### STUDY MATERIAL ###

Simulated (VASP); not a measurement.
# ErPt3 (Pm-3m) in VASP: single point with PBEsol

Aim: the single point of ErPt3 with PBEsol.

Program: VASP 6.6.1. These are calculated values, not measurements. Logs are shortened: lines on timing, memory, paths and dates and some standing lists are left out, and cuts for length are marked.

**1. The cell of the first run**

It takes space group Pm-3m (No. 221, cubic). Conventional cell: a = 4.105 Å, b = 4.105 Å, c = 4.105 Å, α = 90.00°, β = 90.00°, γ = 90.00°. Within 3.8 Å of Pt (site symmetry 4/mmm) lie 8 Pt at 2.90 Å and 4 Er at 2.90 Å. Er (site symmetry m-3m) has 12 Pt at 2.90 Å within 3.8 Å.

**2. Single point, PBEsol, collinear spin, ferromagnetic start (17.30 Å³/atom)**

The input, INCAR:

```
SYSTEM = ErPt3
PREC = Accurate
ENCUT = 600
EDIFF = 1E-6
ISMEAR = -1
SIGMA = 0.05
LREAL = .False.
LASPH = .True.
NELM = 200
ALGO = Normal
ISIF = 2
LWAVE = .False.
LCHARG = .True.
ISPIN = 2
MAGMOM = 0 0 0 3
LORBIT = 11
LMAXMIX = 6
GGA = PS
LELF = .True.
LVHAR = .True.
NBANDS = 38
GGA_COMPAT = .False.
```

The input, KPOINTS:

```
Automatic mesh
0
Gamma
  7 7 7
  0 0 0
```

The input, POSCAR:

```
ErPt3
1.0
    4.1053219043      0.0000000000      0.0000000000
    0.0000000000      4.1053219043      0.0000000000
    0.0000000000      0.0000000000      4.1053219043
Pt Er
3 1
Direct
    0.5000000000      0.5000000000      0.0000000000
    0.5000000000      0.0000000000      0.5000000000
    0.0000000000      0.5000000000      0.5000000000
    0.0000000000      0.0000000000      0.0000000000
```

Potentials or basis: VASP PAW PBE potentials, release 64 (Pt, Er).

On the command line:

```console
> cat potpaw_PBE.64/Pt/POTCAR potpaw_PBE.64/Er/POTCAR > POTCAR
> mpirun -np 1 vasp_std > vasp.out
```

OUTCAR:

###

ACTION ITEM
Starting at the first line of the listing, retype every line up to and including the one with "the first run**".

YOUR SOLUTION
Simulated (VASP); not a measurement.
# ErPt3 (Pm-3m) in VASP: single point with PBEsol

Aim: the single point of ErPt3 with PBEsol.

Program: VASP 6.6.1. These are calculated values, not measurements. Logs are shortened: lines on timing, memory, paths and dates and some standing lists are left out, and cuts for length are marked.

**1. The cell of the first run**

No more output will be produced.